- Material supplied:
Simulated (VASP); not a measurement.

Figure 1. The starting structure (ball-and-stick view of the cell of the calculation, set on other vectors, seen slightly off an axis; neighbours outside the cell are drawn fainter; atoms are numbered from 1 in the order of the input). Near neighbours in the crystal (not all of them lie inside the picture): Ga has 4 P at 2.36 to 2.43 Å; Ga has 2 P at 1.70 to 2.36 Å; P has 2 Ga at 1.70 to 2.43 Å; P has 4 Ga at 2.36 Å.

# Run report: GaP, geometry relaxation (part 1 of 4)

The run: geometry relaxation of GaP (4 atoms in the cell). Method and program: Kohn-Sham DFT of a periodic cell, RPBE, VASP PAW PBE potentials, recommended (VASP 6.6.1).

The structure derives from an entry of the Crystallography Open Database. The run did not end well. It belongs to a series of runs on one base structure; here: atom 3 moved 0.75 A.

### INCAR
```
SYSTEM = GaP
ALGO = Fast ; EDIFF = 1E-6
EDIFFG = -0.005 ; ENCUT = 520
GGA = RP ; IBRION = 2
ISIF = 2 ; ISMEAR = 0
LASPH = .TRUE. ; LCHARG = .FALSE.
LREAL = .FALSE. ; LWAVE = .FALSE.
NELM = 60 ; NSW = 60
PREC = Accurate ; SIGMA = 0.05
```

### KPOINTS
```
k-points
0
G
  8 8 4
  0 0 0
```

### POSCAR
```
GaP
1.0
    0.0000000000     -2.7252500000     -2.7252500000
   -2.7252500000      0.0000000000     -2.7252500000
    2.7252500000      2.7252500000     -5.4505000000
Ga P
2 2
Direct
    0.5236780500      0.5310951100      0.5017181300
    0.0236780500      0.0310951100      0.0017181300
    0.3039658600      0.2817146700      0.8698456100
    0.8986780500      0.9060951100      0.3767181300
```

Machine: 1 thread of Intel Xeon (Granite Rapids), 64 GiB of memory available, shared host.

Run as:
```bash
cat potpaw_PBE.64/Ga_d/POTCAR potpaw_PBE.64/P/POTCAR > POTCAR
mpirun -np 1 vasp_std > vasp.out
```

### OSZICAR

- Brief:
Copy out the lines above exactly, beginning at the one that contains "Figure 1. The" and ending at the one that contains "# Run report: GaP, geometry".

- Written reply:
Figure 1. The starting structure (ball-and-stick view of the cell of the calculation, set on other vectors, seen slightly off an axis; neighbours outside the cell are drawn fainter; atoms are numbered from 1 in the order of the input). Near neighbours in the crystal (not all of them lie inside the picture): Ga has 4 P at 2.36 to 2.43 Å; Ga has 2 P at 1.70 to 2.36 Å; P has 2 Ga at 1.70 to 2.43 Å; P has 4 Ga at 2.36 Å.

# Run report: GaP, geometry relaxation (part 1 of 4)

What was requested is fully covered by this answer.